_Exercise:_ Your answer must be an exact copy of all the entries.

_Provided records:_
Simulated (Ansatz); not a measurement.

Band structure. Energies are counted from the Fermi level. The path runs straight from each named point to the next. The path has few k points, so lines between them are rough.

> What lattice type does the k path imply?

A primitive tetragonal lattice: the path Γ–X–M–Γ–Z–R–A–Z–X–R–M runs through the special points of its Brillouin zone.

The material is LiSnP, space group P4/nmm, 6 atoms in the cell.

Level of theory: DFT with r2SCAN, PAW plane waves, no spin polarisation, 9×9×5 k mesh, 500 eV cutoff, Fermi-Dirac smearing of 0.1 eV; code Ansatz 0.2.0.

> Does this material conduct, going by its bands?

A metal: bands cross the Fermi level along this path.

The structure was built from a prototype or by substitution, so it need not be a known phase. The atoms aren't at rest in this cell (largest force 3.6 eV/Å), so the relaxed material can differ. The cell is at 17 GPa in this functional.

_Your solution:_
Simulated (Ansatz); not a measurement.

Band structure. Energies are counted from the Fermi level. The path runs straight from each named point to the next. The path has few k points, so lines between them are rough.

> What lattice type does the k path imply?

A primitive tetragonal lattice: the path Γ–X–M–Γ–Z–R–A–Z–X–R–M runs through the special points of its Brillouin zone.

The material is LiSnP, space group P4/nmm, 6 atoms in the cell.

Level of theory: DFT with r2SCAN, PAW plane waves, no spin polarisation, 9×9×5 k mesh, 500 eV cutoff, Fermi-Dirac smearing of 0.1 eV; code Ansatz 0.2.0.

> Does this material conduct, going by its bands?

A metal: bands cross the Fermi level along this path.

The structure was built from a prototype or by substitution, so it need not be a known phase. The atoms aren't at rest in this cell (largest force 3.6 eV/Å), so the relaxed material can differ. The cell is at 17 GPa in this functional.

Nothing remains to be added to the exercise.